Supplied data
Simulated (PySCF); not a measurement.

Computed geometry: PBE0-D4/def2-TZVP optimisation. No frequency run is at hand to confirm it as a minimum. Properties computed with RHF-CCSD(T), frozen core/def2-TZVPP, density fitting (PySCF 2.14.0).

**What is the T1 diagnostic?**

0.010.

Activity
Give back precisely the lines above that start at the line containing "Computed geometry: PBE0-D4/def2-TZVP" and end at the line containing "the T1 diagnostic?**", inclusive. No other lines belong in the output.

Written solution
Computed geometry: PBE0-D4/def2-TZVP optimisation. No frequency run is at hand to confirm it as a minimum. Properties computed with RHF-CCSD(T), frozen core/def2-TZVPP, density fitting (PySCF 2.14.0).

**What is the T1 diagnostic?**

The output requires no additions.